(Data provided):
..............................
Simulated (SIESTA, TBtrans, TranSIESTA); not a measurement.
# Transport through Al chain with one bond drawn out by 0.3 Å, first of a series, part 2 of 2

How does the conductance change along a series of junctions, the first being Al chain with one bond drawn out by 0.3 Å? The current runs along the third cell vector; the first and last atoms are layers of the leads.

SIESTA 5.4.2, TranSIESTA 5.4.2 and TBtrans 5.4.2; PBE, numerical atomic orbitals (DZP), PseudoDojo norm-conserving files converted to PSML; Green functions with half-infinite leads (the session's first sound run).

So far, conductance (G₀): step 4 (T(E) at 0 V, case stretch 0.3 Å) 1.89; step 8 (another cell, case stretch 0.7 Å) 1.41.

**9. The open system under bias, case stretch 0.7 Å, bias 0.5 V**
..............................

(Work request):
Repeat each line above exactly as written.

(Written answer):
Simulated (SIESTA, TBtrans, TranSIESTA); not a measurement.
# Transport through Al chain with one bond drawn out by 0.3 Å, first of a series, part 2 of 2

How does the conductance change along a series of junctions, the first being Al chain with one bond drawn out by 0.3 Å? The current runs along the third cell vector; the first and last atoms are layers of the leads.

SIESTA 5.4.2, TranSIESTA 5.4.2 and TBtrans 5.4.2; PBE, numerical atomic orbitals (DZP), PseudoDojo norm-conserving files converted to PSML; Green functions with half-infinite leads (the session's first sound run).

So far, conductance (G₀): step 4 (T(E) at 0 V, case stretch 0.3 Å) 1.89; step 8 (another cell, case stretch 0.7 Å) 1.41.

**9. The open system under bias, case stretch 0.7 Å, bias 0.5 V**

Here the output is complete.